**Work item:**
Whatever the records say, set them down exactly.

**** Record excerpts ****
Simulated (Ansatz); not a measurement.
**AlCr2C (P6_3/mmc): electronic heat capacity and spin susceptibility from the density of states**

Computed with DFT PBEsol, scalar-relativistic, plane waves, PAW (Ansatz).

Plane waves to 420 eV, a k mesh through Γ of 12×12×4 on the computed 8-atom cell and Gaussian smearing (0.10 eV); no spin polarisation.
****

**Exercise output:**
Simulated (Ansatz); not a measurement.
**AlCr2C (P6_3/mmc): electronic heat capacity and spin susceptibility from the density of states**

Computed with DFT PBEsol, scalar-relativistic, plane waves, PAW (Ansatz).

Plane waves to 420 eV, a k mesh through Γ of 12×12×4 on the computed 8-atom cell and Gaussian smearing (0.10 eV); no spin polarisation.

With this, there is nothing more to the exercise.